§ **ASSIGNED TASK**:
Line by line, restate the material exactly.

§ **GIVEN INFORMATION**:
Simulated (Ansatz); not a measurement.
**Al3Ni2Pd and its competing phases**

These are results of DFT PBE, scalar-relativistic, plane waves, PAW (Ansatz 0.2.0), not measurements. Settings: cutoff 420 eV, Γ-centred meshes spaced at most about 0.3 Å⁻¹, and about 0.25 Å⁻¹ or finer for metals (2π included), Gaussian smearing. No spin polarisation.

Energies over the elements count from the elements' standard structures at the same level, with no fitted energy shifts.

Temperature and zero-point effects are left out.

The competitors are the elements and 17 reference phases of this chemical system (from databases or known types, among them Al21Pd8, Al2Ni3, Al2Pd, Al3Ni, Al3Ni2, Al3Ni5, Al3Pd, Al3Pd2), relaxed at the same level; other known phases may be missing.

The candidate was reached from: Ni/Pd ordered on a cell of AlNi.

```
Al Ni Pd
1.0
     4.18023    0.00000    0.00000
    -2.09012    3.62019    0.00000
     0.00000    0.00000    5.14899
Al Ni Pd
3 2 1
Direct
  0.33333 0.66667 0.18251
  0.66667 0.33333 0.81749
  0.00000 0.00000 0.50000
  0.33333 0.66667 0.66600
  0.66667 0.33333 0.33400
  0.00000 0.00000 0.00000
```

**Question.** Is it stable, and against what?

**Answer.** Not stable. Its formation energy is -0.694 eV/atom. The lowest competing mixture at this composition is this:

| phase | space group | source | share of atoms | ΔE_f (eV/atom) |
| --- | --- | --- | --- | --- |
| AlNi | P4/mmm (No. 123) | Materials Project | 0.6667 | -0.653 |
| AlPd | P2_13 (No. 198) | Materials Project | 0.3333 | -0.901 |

§ **TASK RESULT**:
Simulated (Ansatz); not a measurement.
**Al3Ni2Pd and its competing phases**

These are results of DFT PBE, scalar-relativistic, plane waves, PAW (Ansatz 0.2.0), not measurements. Settings: cutoff 420 eV, Γ-centred meshes spaced at most about 0.3 Å⁻¹, and about 0.25 Å⁻¹ or finer for metals (2π included), Gaussian smearing. No spin polarisation.

Energies over the elements count from the elements' standard structures at the same level, with no fitted energy shifts.

Temperature and zero-point effects are left out.

The competitors are the elements and 17 reference phases of this chemical system (from databases or known types, among them Al21Pd8, Al2Ni3, Al2Pd, Al3Ni, Al3Ni2, Al3Ni5, Al3Pd, Al3Pd2), relaxed at the same level; other known phases may be missing.

The candidate was reached from: Ni/Pd ordered on a cell of AlNi.

```
Al Ni Pd
1.0
     4.18023    0.00000    0.00000
    -2.09012    3.62019    0.00000
     0.00000    0.00000    5.14899
Al Ni Pd
3 2 1
Direct
  0.33333 0.66667 0.18251
  0.66667 0.33333 0.81749
  0.00000 0.00000 0.50000
  0.33333 0.66667 0.66600
  0.66667 0.33333 0.33400
  0.00000 0.00000 0.00000
```

**Question.** Is it stable, and against what?

**Answer.** Not stable. Its formation energy is -0.694 eV/atom. The lowest competing mixture at this composition is this:

| phase | space group | source | share of atoms | ΔE_f (eV/atom) |
| --- | --- | --- | --- | --- |
| AlNi | P4/mmm (No. 123) | Materials Project | 0.6667 | -0.653 |
| AlPd | P2_13 (No. 198) | Materials Project | 0.3333 | -0.901 |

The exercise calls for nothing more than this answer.